• [GIVEN RECORDS]:
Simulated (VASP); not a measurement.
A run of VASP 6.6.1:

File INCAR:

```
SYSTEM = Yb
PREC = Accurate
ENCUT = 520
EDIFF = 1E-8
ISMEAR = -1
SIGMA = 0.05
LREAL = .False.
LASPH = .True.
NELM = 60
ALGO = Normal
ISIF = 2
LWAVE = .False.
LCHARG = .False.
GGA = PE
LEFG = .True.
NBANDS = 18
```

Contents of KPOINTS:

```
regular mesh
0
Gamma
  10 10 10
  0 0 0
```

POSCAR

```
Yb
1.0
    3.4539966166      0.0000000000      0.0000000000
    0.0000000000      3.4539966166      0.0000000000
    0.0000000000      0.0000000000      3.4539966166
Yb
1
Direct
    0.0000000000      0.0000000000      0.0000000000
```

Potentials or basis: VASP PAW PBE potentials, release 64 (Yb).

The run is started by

• [WORK REQUEST]:
Please transcribe, exactly and with nothing added, the lines from the first line of the material above through the line that contains "Potentials or basis: VASP".

• [ANSWER AREA]:
Simulated (VASP); not a measurement.
A run of VASP 6.6.1:

File INCAR:

```
SYSTEM = Yb
PREC = Accurate
ENCUT = 520
EDIFF = 1E-8
ISMEAR = -1
SIGMA = 0.05
LREAL = .False.
LASPH = .True.
NELM = 60
ALGO = Normal
ISIF = 2
LWAVE = .False.
LCHARG = .False.
GGA = PE
LEFG = .True.
NBANDS = 18
```

Contents of KPOINTS:

```
regular mesh
0
Gamma
  10 10 10
  0 0 0
```

POSCAR

```
Yb
1.0
    3.4539966166      0.0000000000      0.0000000000
    0.0000000000      3.4539966166      0.0000000000
    0.0000000000      0.0000000000      3.4539966166
Yb
1
Direct
    0.0000000000      0.0000000000      0.0000000000
```

Potentials or basis: VASP PAW PBE potentials, release 64 (Yb).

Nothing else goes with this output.